☆ ☆ ☆
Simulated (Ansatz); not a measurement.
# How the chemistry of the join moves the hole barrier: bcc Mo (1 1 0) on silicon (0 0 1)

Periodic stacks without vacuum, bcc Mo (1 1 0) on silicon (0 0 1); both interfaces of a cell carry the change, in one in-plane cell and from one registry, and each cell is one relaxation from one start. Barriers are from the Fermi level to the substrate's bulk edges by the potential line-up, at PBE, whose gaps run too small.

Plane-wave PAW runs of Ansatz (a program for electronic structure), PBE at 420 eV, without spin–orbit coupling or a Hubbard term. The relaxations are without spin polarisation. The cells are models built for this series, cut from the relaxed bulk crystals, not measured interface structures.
☆ ☆ ☆

Activity: Retype exactly the lines of the data above, starting at its first line and finishing with the line that has "Periodic stacks without" in it.

Exercise solution:
Simulated (Ansatz); not a measurement.
# How the chemistry of the join moves the hole barrier: bcc Mo (1 1 0) on silicon (0 0 1)

Periodic stacks without vacuum, bcc Mo (1 1 0) on silicon (0 0 1); both interfaces of a cell carry the change, in one in-plane cell and from one registry, and each cell is one relaxation from one start. Barriers are from the Fermi level to the substrate's bulk edges by the potential line-up, at PBE, whose gaps run too small.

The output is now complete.